Start of SUPPLIED ENTRIES

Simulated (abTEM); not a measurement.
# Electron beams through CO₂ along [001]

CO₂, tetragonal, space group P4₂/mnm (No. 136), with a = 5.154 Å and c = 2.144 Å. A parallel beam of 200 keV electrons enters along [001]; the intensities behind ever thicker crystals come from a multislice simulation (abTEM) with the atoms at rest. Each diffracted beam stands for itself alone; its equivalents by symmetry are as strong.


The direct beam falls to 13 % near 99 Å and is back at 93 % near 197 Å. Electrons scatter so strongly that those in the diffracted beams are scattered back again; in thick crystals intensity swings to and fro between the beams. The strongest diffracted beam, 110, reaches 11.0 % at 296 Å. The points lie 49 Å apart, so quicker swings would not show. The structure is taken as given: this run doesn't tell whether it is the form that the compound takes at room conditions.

End of SUPPLIED ENTRIES

ACTION ITEM. In the data above, find the line that contains "# Electron beams through CO₂ along [001]" and the line that contains "CO₂, tetragonal, space". Repeat exactly those lines and every line between them, and only those.

TASK RESPONSE.
# Electron beams through CO₂ along [001]

CO₂, tetragonal, space group P4₂/mnm (No. 136), with a = 5.154 Å and c = 2.144 Å. A parallel beam of 200 keV electrons enters along [001]; the intensities behind ever thicker crystals come from a multislice simulation (abTEM) with the atoms at rest. Each diffracted beam stands for itself alone; its equivalents by symmetry are as strong.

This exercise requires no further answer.